──────

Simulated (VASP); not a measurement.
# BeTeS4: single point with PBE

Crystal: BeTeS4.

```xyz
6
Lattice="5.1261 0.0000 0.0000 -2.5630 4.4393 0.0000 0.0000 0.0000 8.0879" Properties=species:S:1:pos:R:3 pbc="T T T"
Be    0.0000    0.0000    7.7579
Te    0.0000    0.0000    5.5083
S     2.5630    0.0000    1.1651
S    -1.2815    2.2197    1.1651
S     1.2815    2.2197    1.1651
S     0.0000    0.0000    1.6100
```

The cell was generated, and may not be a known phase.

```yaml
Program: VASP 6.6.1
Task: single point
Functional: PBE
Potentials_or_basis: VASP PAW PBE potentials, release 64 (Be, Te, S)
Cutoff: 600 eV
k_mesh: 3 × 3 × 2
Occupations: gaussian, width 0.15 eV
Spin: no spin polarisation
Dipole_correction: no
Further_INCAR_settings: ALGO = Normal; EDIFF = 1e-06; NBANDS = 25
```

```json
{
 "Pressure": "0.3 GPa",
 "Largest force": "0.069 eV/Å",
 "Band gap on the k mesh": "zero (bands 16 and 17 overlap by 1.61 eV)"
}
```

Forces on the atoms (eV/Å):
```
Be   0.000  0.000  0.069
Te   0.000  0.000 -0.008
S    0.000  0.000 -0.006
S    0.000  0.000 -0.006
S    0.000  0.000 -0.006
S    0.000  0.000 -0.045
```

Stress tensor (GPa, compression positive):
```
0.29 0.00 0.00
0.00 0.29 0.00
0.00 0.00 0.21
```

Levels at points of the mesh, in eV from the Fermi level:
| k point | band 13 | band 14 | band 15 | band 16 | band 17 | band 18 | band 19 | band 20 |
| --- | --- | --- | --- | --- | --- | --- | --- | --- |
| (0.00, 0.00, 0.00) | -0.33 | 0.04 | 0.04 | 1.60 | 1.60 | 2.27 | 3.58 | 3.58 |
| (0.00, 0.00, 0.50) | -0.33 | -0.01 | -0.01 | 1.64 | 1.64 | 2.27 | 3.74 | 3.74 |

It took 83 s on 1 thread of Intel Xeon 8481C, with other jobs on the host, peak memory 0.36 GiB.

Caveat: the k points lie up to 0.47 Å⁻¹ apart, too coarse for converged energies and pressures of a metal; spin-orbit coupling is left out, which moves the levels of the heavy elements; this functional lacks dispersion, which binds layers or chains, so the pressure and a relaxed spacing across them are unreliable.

──────

→ **Work request**: Write down exactly the span of lines above from the one containing "3.58 | 3.58 |" to the one containing "It took 83 s", both ends included.

→ **Answer area**:
| (0.00, 0.00, 0.00) | -0.33 | 0.04 | 0.04 | 1.60 | 1.60 | 2.27 | 3.58 | 3.58 |
| (0.00, 0.00, 0.50) | -0.33 | -0.01 | -0.01 | 1.64 | 1.64 | 2.27 | 3.74 | 3.74 |

It took 83 s on 1 thread of Intel Xeon 8481C, with other jobs on the host, peak memory 0.36 GiB.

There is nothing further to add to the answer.